Recorded data:
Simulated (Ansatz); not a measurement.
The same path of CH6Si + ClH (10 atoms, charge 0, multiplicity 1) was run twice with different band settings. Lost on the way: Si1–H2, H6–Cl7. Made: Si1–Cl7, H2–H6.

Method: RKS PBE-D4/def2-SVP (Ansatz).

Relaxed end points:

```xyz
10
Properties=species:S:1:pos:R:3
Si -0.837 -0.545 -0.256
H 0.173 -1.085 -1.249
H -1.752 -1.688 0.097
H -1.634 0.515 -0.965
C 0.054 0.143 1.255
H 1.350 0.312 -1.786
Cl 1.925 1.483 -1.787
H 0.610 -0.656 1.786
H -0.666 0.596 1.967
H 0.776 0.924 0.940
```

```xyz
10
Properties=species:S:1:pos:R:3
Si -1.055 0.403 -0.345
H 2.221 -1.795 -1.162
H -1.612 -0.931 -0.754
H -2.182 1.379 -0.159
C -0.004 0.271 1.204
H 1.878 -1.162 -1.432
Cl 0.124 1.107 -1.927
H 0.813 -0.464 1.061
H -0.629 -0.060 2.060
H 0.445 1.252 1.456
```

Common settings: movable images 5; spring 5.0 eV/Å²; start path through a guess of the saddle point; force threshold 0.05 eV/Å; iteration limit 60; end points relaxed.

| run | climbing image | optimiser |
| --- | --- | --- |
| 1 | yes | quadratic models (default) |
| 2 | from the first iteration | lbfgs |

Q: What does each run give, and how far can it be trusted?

Action item: Reproduce the entire listing. Keep every word as it is.

Worked solution:
Simulated (Ansatz); not a measurement.
The same path of CH6Si + ClH (10 atoms, charge 0, multiplicity 1) was run twice with different band settings. Lost on the way: Si1–H2, H6–Cl7. Made: Si1–Cl7, H2–H6.

Method: RKS PBE-D4/def2-SVP (Ansatz).

Relaxed end points:

```xyz
10
Properties=species:S:1:pos:R:3
Si -0.837 -0.545 -0.256
H 0.173 -1.085 -1.249
H -1.752 -1.688 0.097
H -1.634 0.515 -0.965
C 0.054 0.143 1.255
H 1.350 0.312 -1.786
Cl 1.925 1.483 -1.787
H 0.610 -0.656 1.786
H -0.666 0.596 1.967
H 0.776 0.924 0.940
```

```xyz
10
Properties=species:S:1:pos:R:3
Si -1.055 0.403 -0.345
H 2.221 -1.795 -1.162
H -1.612 -0.931 -0.754
H -2.182 1.379 -0.159
C -0.004 0.271 1.204
H 1.878 -1.162 -1.432
Cl 0.124 1.107 -1.927
H 0.813 -0.464 1.061
H -0.629 -0.060 2.060
H 0.445 1.252 1.456
```

Common settings: movable images 5; spring 5.0 eV/Å²; start path through a guess of the saddle point; force threshold 0.05 eV/Å; iteration limit 60; end points relaxed.

| run | climbing image | optimiser |
| --- | --- | --- |
| 1 | yes | quadratic models (default) |
| 2 | from the first iteration | lbfgs |

Q: What does each run give, and how far can it be trusted?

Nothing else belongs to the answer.